**EXERCISE**
In exact form, please repeat the records from their opening line down to the line with "Generalised stacking fault", including that line.

**EXTRACTED INFORMATION**
---+---
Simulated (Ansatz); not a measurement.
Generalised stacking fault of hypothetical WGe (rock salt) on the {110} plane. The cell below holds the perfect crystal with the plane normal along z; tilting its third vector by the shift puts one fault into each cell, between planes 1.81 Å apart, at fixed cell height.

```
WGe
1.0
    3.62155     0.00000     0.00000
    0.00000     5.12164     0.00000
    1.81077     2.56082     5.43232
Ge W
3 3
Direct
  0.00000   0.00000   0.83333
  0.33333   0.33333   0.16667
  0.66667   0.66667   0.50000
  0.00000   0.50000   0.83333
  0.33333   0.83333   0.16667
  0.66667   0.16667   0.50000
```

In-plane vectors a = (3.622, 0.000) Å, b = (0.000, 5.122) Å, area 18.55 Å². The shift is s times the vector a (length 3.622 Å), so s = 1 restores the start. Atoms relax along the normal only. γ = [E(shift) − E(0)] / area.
---+---

**SOLUTION**
Simulated (Ansatz); not a measurement.
Generalised stacking fault of hypothetical WGe (rock salt) on the {110} plane. The cell below holds the perfect crystal with the plane normal along z; tilting its third vector by the shift puts one fault into each cell, between planes 1.81 Å apart, at fixed cell height.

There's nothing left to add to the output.